================================

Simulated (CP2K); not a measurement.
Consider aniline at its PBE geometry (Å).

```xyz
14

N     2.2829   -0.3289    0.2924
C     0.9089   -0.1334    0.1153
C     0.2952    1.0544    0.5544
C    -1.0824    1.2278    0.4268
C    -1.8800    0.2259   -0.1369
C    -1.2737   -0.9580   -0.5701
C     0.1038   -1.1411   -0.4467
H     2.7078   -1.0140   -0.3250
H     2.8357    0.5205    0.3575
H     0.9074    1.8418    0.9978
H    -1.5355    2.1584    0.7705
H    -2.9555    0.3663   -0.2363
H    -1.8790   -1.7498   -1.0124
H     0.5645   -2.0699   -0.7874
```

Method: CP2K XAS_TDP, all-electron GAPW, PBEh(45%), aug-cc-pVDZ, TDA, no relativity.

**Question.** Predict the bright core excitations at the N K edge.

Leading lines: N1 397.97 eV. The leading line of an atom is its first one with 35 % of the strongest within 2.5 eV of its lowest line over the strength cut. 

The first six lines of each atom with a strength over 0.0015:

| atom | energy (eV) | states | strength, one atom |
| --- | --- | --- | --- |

================================

Requirement |
Retype the records above exactly, from their first line through the line that contains "strength, one atom |", and stop there.

Task solution |
Simulated (CP2K); not a measurement.
Consider aniline at its PBE geometry (Å).

```xyz
14

N     2.2829   -0.3289    0.2924
C     0.9089   -0.1334    0.1153
C     0.2952    1.0544    0.5544
C    -1.0824    1.2278    0.4268
C    -1.8800    0.2259   -0.1369
C    -1.2737   -0.9580   -0.5701
C     0.1038   -1.1411   -0.4467
H     2.7078   -1.0140   -0.3250
H     2.8357    0.5205    0.3575
H     0.9074    1.8418    0.9978
H    -1.5355    2.1584    0.7705
H    -2.9555    0.3663   -0.2363
H    -1.8790   -1.7498   -1.0124
H     0.5645   -2.0699   -0.7874
```

Method: CP2K XAS_TDP, all-electron GAPW, PBEh(45%), aug-cc-pVDZ, TDA, no relativity.

**Question.** Predict the bright core excitations at the N K edge.

Leading lines: N1 397.97 eV. The leading line of an atom is its first one with 35 % of the strongest within 2.5 eV of its lowest line over the strength cut. 

The first six lines of each atom with a strength over 0.0015:

| atom | energy (eV) | states | strength, one atom |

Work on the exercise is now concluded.